## INPUT DATA
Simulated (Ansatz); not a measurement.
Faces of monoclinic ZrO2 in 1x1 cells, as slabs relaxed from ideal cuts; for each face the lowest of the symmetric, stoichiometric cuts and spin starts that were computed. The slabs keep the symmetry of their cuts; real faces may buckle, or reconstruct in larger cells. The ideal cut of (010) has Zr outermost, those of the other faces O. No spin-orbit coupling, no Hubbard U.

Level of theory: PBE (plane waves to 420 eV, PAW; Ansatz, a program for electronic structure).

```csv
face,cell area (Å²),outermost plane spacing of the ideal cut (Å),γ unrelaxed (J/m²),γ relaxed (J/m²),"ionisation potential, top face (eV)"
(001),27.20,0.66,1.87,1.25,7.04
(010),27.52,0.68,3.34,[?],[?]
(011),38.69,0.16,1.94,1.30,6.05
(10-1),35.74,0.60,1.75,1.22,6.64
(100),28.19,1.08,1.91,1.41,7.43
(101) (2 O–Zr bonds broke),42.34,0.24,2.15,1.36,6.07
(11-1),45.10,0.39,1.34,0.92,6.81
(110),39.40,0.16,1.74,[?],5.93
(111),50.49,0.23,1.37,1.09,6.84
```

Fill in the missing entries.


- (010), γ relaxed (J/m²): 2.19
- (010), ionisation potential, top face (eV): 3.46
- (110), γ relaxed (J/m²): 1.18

## REQUIRED ACTION
Only those lines of the entries above that run from the line containing "Fill in the missing entries." to the line containing "- (010), ionisation", both included, should be transcribed exactly.

## YOUR RESPONSE
Fill in the missing entries.


- (010), γ relaxed (J/m²): 2.19
- (010), ionisation potential, top face (eV): 3.46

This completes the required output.